Records shown
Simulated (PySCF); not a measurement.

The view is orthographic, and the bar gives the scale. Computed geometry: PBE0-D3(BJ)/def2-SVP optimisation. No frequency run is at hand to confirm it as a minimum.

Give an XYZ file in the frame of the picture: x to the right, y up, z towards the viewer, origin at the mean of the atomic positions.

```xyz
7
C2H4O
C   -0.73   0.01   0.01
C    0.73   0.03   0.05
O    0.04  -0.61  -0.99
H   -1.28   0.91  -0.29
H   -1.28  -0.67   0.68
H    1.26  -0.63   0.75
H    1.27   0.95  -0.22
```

Work instruction
Recreate the listing exactly, so that each entry reads as before.

Task answer
Simulated (PySCF); not a measurement.

The view is orthographic, and the bar gives the scale. Computed geometry: PBE0-D3(BJ)/def2-SVP optimisation. No frequency run is at hand to confirm it as a minimum.

Give an XYZ file in the frame of the picture: x to the right, y up, z towards the viewer, origin at the mean of the atomic positions.

```xyz
7
C2H4O
C   -0.73   0.01   0.01
C    0.73   0.03   0.05
O    0.04  -0.61  -0.99
H   -1.28   0.91  -0.29
H   -1.28  -0.67   0.68
H    1.26  -0.63   0.75
H    1.27   0.95  -0.22
```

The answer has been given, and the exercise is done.